## Entries provided
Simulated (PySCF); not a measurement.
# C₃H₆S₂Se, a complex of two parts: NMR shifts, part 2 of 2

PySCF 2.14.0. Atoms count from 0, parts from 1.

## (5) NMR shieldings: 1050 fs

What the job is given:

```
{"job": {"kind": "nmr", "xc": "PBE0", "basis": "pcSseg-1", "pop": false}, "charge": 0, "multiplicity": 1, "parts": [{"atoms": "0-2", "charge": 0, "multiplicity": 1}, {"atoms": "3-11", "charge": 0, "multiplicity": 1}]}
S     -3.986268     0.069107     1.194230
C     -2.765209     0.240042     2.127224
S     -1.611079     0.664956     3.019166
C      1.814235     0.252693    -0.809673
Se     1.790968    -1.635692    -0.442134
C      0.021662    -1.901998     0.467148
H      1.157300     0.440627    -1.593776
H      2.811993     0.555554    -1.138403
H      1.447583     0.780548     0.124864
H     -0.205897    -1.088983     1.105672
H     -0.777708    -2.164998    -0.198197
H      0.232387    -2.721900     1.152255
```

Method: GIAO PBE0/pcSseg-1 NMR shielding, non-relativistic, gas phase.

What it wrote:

## Task item
Each line from the top of the listing down to and including the one containing "Method: GIAO PBE0/pcSseg-1" should be transcribed exactly; nothing else is to be output.

## Reply
Simulated (PySCF); not a measurement.
# C₃H₆S₂Se, a complex of two parts: NMR shifts, part 2 of 2

PySCF 2.14.0. Atoms count from 0, parts from 1.

## (5) NMR shieldings: 1050 fs

What the job is given:

```
{"job": {"kind": "nmr", "xc": "PBE0", "basis": "pcSseg-1", "pop": false}, "charge": 0, "multiplicity": 1, "parts": [{"atoms": "0-2", "charge": 0, "multiplicity": 1}, {"atoms": "3-11", "charge": 0, "multiplicity": 1}]}
S     -3.986268     0.069107     1.194230
C     -2.765209     0.240042     2.127224
S     -1.611079     0.664956     3.019166
C      1.814235     0.252693    -0.809673
Se     1.790968    -1.635692    -0.442134
C      0.021662    -1.901998     0.467148
H      1.157300     0.440627    -1.593776
H      2.811993     0.555554    -1.138403
H      1.447583     0.780548     0.124864
H     -0.205897    -1.088983     1.105672
H     -0.777708    -2.164998    -0.198197
H      0.232387    -2.721900     1.152255
```

Method: GIAO PBE0/pcSseg-1 NMR shielding, non-relativistic, gas phase.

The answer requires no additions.